^^^^^^^^^^^^^^^^

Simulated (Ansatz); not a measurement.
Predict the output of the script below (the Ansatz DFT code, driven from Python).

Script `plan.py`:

^^^^^^^^^^^^^^^^

■ Activity:
Return the listing verbatim.

■ Written response:
Simulated (Ansatz); not a measurement.
Predict the output of the script below (the Ansatz DFT code, driven from Python).

Script `plan.py`:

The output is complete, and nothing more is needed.